* [REQUIREMENT]: Given the records below, would you repeat exactly the lines that begin at the one containing "its top (nm) |" and end at the one containing "19.3 | 0.97 |", inclusive?

* [SUPPLIED INFORMATION]:
┄┄┄┄┄┄┄┄┄┄┄┄┄┄┄┄┄┄┄┄

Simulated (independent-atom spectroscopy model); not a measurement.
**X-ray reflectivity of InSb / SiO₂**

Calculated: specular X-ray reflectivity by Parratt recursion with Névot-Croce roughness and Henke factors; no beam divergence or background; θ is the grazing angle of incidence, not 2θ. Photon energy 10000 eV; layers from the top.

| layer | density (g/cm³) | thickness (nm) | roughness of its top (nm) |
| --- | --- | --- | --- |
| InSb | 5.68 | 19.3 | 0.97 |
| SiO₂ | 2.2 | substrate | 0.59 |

┄┄┄┄┄┄┄┄┄┄┄┄┄┄┄┄┄┄┄┄

* [RESPONSE AREA]:
| layer | density (g/cm³) | thickness (nm) | roughness of its top (nm) |
| --- | --- | --- | --- |
| InSb | 5.68 | 19.3 | 0.97 |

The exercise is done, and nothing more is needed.